*** Begin section ***
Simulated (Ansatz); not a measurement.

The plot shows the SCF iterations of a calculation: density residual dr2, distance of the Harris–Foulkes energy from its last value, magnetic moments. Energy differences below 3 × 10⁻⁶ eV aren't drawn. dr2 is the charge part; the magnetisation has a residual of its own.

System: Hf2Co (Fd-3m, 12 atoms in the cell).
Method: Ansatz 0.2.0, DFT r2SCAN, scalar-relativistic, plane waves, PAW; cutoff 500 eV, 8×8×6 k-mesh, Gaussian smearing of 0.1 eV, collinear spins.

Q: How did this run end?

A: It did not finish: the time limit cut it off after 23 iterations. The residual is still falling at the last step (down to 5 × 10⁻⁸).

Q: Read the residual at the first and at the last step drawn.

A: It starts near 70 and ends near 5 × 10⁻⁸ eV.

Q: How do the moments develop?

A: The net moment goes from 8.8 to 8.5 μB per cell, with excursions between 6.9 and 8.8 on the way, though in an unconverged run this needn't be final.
*** End section ***

Work instruction:
Out of the entries above, write out only the lines between the line holding "A: It did not" and the line holding "Q: How do the moments develop?", inclusive, each exactly as given.

Exercise result:
A: It did not finish: the time limit cut it off after 23 iterations. The residual is still falling at the last step (down to 5 × 10⁻⁸).

Q: Read the residual at the first and at the last step drawn.

A: It starts near 70 and ends near 5 × 10⁻⁸ eV.

Q: How do the moments develop?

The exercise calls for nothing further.